◆ **PROVIDED INFORMATION**:
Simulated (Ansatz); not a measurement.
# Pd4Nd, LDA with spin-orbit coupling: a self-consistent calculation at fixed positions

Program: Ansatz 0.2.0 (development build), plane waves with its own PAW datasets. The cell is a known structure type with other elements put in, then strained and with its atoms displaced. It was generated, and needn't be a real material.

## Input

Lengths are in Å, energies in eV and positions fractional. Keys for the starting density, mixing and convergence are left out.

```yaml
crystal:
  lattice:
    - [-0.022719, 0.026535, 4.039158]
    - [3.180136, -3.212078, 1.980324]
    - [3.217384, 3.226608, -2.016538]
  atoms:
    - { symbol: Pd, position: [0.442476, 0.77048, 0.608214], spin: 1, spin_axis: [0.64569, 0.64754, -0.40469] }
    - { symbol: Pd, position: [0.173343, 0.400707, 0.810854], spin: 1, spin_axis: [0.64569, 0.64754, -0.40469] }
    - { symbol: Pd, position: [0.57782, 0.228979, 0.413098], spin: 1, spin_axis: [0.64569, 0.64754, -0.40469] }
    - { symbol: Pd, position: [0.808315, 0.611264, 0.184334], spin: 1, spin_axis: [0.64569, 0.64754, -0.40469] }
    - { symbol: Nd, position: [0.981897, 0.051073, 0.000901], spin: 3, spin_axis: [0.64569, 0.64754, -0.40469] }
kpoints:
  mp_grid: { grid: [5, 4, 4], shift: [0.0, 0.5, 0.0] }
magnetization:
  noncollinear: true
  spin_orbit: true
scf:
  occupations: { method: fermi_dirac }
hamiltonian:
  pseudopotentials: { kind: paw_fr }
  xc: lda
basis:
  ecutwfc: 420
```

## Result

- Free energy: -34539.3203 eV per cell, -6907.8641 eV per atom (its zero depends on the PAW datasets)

◆ **ACTIVITY**: The records above should be restated word for word in their entirety.

◆ **ANSWER SECTION**:
Simulated (Ansatz); not a measurement.
# Pd4Nd, LDA with spin-orbit coupling: a self-consistent calculation at fixed positions

Program: Ansatz 0.2.0 (development build), plane waves with its own PAW datasets. The cell is a known structure type with other elements put in, then strained and with its atoms displaced. It was generated, and needn't be a real material.

## Input

Lengths are in Å, energies in eV and positions fractional. Keys for the starting density, mixing and convergence are left out.

```yaml
crystal:
  lattice:
    - [-0.022719, 0.026535, 4.039158]
    - [3.180136, -3.212078, 1.980324]
    - [3.217384, 3.226608, -2.016538]
  atoms:
    - { symbol: Pd, position: [0.442476, 0.77048, 0.608214], spin: 1, spin_axis: [0.64569, 0.64754, -0.40469] }
    - { symbol: Pd, position: [0.173343, 0.400707, 0.810854], spin: 1, spin_axis: [0.64569, 0.64754, -0.40469] }
    - { symbol: Pd, position: [0.57782, 0.228979, 0.413098], spin: 1, spin_axis: [0.64569, 0.64754, -0.40469] }
    - { symbol: Pd, position: [0.808315, 0.611264, 0.184334], spin: 1, spin_axis: [0.64569, 0.64754, -0.40469] }
    - { symbol: Nd, position: [0.981897, 0.051073, 0.000901], spin: 3, spin_axis: [0.64569, 0.64754, -0.40469] }
kpoints:
  mp_grid: { grid: [5, 4, 4], shift: [0.0, 0.5, 0.0] }
magnetization:
  noncollinear: true
  spin_orbit: true
scf:
  occupations: { method: fermi_dirac }
hamiltonian:
  pseudopotentials: { kind: paw_fr }
  xc: lda
basis:
  ecutwfc: 420
```

## Result

- Free energy: -34539.3203 eV per cell, -6907.8641 eV per atom (its zero depends on the PAW datasets)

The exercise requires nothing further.